Work task
Keeping each line intact, print the whole listing.

BEGIN

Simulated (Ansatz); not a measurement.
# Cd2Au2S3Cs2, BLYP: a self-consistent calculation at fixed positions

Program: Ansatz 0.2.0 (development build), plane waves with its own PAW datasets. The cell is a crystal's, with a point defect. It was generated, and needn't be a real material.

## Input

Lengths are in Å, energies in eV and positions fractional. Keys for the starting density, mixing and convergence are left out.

END

Exercise output
Simulated (Ansatz); not a measurement.
# Cd2Au2S3Cs2, BLYP: a self-consistent calculation at fixed positions

Program: Ansatz 0.2.0 (development build), plane waves with its own PAW datasets. The cell is a crystal's, with a point defect. It was generated, and needn't be a real material.

## Input

Lengths are in Å, energies in eV and positions fractional. Keys for the starting density, mixing and convergence are left out.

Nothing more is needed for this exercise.